Exercise: Write out once more the lines running from the top of the entries below to the line with "It took 15 s", both ends included.

[Supplied entries Boundary: Start]
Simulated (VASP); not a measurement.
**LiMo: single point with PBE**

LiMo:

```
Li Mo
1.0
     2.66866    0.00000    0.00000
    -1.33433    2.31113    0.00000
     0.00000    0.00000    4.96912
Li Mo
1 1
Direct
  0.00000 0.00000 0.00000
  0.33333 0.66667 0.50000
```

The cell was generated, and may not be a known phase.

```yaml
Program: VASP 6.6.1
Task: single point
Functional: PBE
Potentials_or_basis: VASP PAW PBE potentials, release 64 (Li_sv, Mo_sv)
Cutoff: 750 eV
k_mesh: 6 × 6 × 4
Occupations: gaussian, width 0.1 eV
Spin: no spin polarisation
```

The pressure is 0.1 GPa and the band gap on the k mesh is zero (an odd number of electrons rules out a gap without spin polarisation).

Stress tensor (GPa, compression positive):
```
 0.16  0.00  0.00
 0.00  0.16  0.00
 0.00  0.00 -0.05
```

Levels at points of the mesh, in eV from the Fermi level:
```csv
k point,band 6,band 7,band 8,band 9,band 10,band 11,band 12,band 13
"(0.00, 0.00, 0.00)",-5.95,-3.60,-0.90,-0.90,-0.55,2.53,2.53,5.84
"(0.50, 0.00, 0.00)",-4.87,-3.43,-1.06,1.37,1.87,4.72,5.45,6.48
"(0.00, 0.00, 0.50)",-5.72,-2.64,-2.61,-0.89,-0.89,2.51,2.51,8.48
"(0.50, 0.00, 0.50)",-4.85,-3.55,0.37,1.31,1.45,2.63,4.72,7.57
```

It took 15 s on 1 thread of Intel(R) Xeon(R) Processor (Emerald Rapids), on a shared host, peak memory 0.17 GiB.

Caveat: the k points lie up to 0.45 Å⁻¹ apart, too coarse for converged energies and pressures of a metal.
[Supplied entries Boundary: End]

Answer section:
Simulated (VASP); not a measurement.
**LiMo: single point with PBE**

LiMo:

```
Li Mo
1.0
     2.66866    0.00000    0.00000
    -1.33433    2.31113    0.00000
     0.00000    0.00000    4.96912
Li Mo
1 1
Direct
  0.00000 0.00000 0.00000
  0.33333 0.66667 0.50000
```

The cell was generated, and may not be a known phase.

```yaml
Program: VASP 6.6.1
Task: single point
Functional: PBE
Potentials_or_basis: VASP PAW PBE potentials, release 64 (Li_sv, Mo_sv)
Cutoff: 750 eV
k_mesh: 6 × 6 × 4
Occupations: gaussian, width 0.1 eV
Spin: no spin polarisation
```

The pressure is 0.1 GPa and the band gap on the k mesh is zero (an odd number of electrons rules out a gap without spin polarisation).

Stress tensor (GPa, compression positive):
```
 0.16  0.00  0.00
 0.00  0.16  0.00
 0.00  0.00 -0.05
```

Levels at points of the mesh, in eV from the Fermi level:
```csv
k point,band 6,band 7,band 8,band 9,band 10,band 11,band 12,band 13
"(0.00, 0.00, 0.00)",-5.95,-3.60,-0.90,-0.90,-0.55,2.53,2.53,5.84
"(0.50, 0.00, 0.00)",-4.87,-3.43,-1.06,1.37,1.87,4.72,5.45,6.48
"(0.00, 0.00, 0.50)",-5.72,-2.64,-2.61,-0.89,-0.89,2.51,2.51,8.48
"(0.50, 0.00, 0.50)",-4.85,-3.55,0.37,1.31,1.45,2.63,4.72,7.57
```

It took 15 s on 1 thread of Intel(R) Xeon(R) Processor (Emerald Rapids), on a shared host, peak memory 0.17 GiB.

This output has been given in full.